● Assignment:
The answer must be the full listing, repeated word for word.

********************

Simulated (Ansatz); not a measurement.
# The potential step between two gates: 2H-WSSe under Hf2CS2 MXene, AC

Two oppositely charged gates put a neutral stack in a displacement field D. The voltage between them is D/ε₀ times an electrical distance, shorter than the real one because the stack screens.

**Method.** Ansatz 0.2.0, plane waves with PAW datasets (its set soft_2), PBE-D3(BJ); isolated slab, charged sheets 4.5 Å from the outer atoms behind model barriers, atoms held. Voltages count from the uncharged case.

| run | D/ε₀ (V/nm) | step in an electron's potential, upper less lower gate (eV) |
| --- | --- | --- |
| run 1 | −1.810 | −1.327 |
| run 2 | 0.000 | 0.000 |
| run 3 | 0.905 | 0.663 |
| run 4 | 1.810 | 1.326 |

********************

● Task solution:
Simulated (Ansatz); not a measurement.
# The potential step between two gates: 2H-WSSe under Hf2CS2 MXene, AC

Two oppositely charged gates put a neutral stack in a displacement field D. The voltage between them is D/ε₀ times an electrical distance, shorter than the real one because the stack screens.

**Method.** Ansatz 0.2.0, plane waves with PAW datasets (its set soft_2), PBE-D3(BJ); isolated slab, charged sheets 4.5 Å from the outer atoms behind model barriers, atoms held. Voltages count from the uncharged case.

| run | D/ε₀ (V/nm) | step in an electron's potential, upper less lower gate (eV) |
| --- | --- | --- |
| run 1 | −1.810 | −1.327 |
| run 2 | 0.000 | 0.000 |
| run 3 | 0.905 | 0.663 |
| run 4 | 1.810 | 1.326 |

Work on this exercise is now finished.